Work order.
I need all of the entries printed exactly.

-*-

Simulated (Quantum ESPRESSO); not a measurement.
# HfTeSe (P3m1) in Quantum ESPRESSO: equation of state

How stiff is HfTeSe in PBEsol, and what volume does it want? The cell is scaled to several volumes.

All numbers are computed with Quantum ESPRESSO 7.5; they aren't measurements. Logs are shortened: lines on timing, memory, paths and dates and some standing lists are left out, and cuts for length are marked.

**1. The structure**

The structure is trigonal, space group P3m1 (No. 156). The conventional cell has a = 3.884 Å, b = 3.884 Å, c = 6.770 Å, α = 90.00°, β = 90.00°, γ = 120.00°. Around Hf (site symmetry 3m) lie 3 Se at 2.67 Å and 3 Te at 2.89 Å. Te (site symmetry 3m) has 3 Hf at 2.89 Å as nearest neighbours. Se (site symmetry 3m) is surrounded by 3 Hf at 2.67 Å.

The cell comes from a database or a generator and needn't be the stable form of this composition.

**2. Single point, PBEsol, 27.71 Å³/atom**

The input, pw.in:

-*-

Task result.
Simulated (Quantum ESPRESSO); not a measurement.
# HfTeSe (P3m1) in Quantum ESPRESSO: equation of state

How stiff is HfTeSe in PBEsol, and what volume does it want? The cell is scaled to several volumes.

All numbers are computed with Quantum ESPRESSO 7.5; they aren't measurements. Logs are shortened: lines on timing, memory, paths and dates and some standing lists are left out, and cuts for length are marked.

**1. The structure**

The structure is trigonal, space group P3m1 (No. 156). The conventional cell has a = 3.884 Å, b = 3.884 Å, c = 6.770 Å, α = 90.00°, β = 90.00°, γ = 120.00°. Around Hf (site symmetry 3m) lie 3 Se at 2.67 Å and 3 Te at 2.89 Å. Te (site symmetry 3m) has 3 Hf at 2.89 Å as nearest neighbours. Se (site symmetry 3m) is surrounded by 3 Hf at 2.67 Å.

The cell comes from a database or a generator and needn't be the stable form of this composition.

**2. Single point, PBEsol, 27.71 Å³/atom**

The input, pw.in:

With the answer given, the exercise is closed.